Start of Extracted material
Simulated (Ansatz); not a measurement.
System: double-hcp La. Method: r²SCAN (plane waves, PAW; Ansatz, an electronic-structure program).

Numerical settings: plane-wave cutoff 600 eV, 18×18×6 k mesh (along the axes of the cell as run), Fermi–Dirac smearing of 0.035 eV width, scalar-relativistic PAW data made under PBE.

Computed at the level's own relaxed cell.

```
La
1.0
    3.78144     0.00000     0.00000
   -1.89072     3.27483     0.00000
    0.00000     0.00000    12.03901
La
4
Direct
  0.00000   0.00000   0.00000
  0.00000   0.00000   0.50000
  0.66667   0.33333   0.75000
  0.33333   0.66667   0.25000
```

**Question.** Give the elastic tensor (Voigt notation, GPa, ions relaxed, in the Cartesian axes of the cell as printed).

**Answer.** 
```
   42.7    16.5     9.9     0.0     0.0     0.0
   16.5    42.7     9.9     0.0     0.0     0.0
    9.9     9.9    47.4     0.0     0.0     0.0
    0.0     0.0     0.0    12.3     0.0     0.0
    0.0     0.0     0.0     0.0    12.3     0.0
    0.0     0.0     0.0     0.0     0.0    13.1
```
End of Extracted material

> **Work item**: Please print verbatim each line from the first line of the entries above to the line that contains "System: double-hcp La.", inclusive, and nothing more.

> **Expected answer**:
Simulated (Ansatz); not a measurement.
System: double-hcp La. Method: r²SCAN (plane waves, PAW; Ansatz, an electronic-structure program).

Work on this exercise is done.